### [LISTED ENTRIES]
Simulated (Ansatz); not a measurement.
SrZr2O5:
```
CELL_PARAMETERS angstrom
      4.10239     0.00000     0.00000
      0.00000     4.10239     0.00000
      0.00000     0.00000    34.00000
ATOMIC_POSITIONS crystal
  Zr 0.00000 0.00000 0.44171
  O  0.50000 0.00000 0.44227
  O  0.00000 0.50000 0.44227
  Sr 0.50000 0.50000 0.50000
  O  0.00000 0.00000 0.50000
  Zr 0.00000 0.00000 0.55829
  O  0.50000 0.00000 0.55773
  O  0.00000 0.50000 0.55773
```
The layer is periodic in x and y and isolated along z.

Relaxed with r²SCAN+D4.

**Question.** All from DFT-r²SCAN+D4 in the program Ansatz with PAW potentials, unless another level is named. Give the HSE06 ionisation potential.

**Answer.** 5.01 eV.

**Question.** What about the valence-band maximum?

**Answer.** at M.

### [WORK REQUEST]
Starting at the first line of the records, print each line exactly, stopping after the line that contains "Relaxed with r²SCAN+D4.".

### [TASK OUTPUT]
Simulated (Ansatz); not a measurement.
SrZr2O5:
```
CELL_PARAMETERS angstrom
      4.10239     0.00000     0.00000
      0.00000     4.10239     0.00000
      0.00000     0.00000    34.00000
ATOMIC_POSITIONS crystal
  Zr 0.00000 0.00000 0.44171
  O  0.50000 0.00000 0.44227
  O  0.00000 0.50000 0.44227
  Sr 0.50000 0.50000 0.50000
  O  0.00000 0.00000 0.50000
  Zr 0.00000 0.00000 0.55829
  O  0.50000 0.00000 0.55773
  O  0.00000 0.50000 0.55773
```
The layer is periodic in x and y and isolated along z.

Relaxed with r²SCAN+D4.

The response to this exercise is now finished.